● **EXERCISE**:
Retype the full listing without altering anything.

● **THE DATA**:

+--

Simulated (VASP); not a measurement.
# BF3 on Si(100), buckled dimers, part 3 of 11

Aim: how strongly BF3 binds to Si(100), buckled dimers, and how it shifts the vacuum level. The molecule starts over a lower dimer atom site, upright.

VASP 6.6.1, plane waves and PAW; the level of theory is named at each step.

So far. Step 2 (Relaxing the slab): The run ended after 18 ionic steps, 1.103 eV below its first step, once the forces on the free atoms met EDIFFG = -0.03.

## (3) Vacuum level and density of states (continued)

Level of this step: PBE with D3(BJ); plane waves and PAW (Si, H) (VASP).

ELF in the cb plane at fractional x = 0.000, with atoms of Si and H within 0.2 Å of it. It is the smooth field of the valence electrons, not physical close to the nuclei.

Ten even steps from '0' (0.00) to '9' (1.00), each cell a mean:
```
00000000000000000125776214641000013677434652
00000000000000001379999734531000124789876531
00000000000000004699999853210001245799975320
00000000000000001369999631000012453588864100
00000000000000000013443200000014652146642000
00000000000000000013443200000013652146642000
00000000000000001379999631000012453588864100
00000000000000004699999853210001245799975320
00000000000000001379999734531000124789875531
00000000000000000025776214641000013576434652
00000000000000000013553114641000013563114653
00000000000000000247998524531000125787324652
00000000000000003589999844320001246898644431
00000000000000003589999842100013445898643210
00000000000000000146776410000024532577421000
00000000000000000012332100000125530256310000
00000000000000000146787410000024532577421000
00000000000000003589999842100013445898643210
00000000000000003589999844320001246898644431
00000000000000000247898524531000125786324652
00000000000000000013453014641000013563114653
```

+--

● **YOUR RESPONSE**:
Simulated (VASP); not a measurement.
# BF3 on Si(100), buckled dimers, part 3 of 11

Aim: how strongly BF3 binds to Si(100), buckled dimers, and how it shifts the vacuum level. The molecule starts over a lower dimer atom site, upright.

VASP 6.6.1, plane waves and PAW; the level of theory is named at each step.

So far. Step 2 (Relaxing the slab): The run ended after 18 ionic steps, 1.103 eV below its first step, once the forces on the free atoms met EDIFFG = -0.03.

## (3) Vacuum level and density of states (continued)

Level of this step: PBE with D3(BJ); plane waves and PAW (Si, H) (VASP).

ELF in the cb plane at fractional x = 0.000, with atoms of Si and H within 0.2 Å of it. It is the smooth field of the valence electrons, not physical close to the nuclei.

Ten even steps from '0' (0.00) to '9' (1.00), each cell a mean:
```
00000000000000000125776214641000013677434652
00000000000000001379999734531000124789876531
00000000000000004699999853210001245799975320
00000000000000001369999631000012453588864100
00000000000000000013443200000014652146642000
00000000000000000013443200000013652146642000
00000000000000001379999631000012453588864100
00000000000000004699999853210001245799975320
00000000000000001379999734531000124789875531
00000000000000000025776214641000013576434652
00000000000000000013553114641000013563114653
00000000000000000247998524531000125787324652
00000000000000003589999844320001246898644431
00000000000000003589999842100013445898643210
00000000000000000146776410000024532577421000
00000000000000000012332100000125530256310000
00000000000000000146787410000024532577421000
00000000000000003589999842100013445898643210
00000000000000003589999844320001246898644431
00000000000000000247898524531000125786324652
00000000000000000013453014641000013563114653
```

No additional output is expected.